STORED DATA Block Start
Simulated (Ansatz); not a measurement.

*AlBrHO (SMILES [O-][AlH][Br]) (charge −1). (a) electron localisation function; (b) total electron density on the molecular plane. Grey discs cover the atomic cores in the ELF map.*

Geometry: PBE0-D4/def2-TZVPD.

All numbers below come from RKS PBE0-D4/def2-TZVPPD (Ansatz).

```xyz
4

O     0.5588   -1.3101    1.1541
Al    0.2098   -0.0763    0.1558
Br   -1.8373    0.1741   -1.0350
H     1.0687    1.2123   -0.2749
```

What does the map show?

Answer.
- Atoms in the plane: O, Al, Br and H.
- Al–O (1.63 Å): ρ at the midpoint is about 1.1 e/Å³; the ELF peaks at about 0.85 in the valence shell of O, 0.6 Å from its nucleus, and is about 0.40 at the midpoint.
STORED DATA Block End

=== ASSIGNED TASK ===
Transcribe every entry word for word.

=== SOLUTION ===
Simulated (Ansatz); not a measurement.

*AlBrHO (SMILES [O-][AlH][Br]) (charge −1). (a) electron localisation function; (b) total electron density on the molecular plane. Grey discs cover the atomic cores in the ELF map.*

Geometry: PBE0-D4/def2-TZVPD.

All numbers below come from RKS PBE0-D4/def2-TZVPPD (Ansatz).

```xyz
4

O     0.5588   -1.3101    1.1541
Al    0.2098   -0.0763    0.1558
Br   -1.8373    0.1741   -1.0350
H     1.0687    1.2123   -0.2749
```

What does the map show?

Answer.
- Atoms in the plane: O, Al, Br and H.
- Al–O (1.63 Å): ρ at the midpoint is about 1.1 e/Å³; the ELF peaks at about 0.85 in the valence shell of O, 0.6 Å from its nucleus, and is about 0.40 at the midpoint.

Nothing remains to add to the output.